The data =>
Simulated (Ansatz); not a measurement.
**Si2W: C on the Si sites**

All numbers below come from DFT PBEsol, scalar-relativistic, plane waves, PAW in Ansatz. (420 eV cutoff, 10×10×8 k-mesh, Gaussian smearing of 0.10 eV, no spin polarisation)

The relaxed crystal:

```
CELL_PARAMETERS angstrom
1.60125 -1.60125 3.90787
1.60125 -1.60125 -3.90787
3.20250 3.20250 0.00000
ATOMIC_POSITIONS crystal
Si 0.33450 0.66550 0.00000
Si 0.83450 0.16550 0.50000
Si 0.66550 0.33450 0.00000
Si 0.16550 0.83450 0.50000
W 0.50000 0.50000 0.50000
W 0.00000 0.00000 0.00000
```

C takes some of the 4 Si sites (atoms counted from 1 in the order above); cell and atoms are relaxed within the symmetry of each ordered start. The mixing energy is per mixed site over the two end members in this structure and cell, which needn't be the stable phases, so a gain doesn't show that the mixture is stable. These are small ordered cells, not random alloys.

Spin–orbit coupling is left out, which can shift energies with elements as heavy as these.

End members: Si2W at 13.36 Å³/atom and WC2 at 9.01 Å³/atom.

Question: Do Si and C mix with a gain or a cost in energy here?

Brief => Start at the first line of the entries and stop at the line with "End members: Si2W". Retype each of those lines exactly, both ends included.

Answer area =>
Simulated (Ansatz); not a measurement.
**Si2W: C on the Si sites**

All numbers below come from DFT PBEsol, scalar-relativistic, plane waves, PAW in Ansatz. (420 eV cutoff, 10×10×8 k-mesh, Gaussian smearing of 0.10 eV, no spin polarisation)

The relaxed crystal:

```
CELL_PARAMETERS angstrom
1.60125 -1.60125 3.90787
1.60125 -1.60125 -3.90787
3.20250 3.20250 0.00000
ATOMIC_POSITIONS crystal
Si 0.33450 0.66550 0.00000
Si 0.83450 0.16550 0.50000
Si 0.66550 0.33450 0.00000
Si 0.16550 0.83450 0.50000
W 0.50000 0.50000 0.50000
W 0.00000 0.00000 0.00000
```

C takes some of the 4 Si sites (atoms counted from 1 in the order above); cell and atoms are relaxed within the symmetry of each ordered start. The mixing energy is per mixed site over the two end members in this structure and cell, which needn't be the stable phases, so a gain doesn't show that the mixture is stable. These are small ordered cells, not random alloys.

Spin–orbit coupling is left out, which can shift energies with elements as heavy as these.

End members: Si2W at 13.36 Å³/atom and WC2 at 9.01 Å³/atom.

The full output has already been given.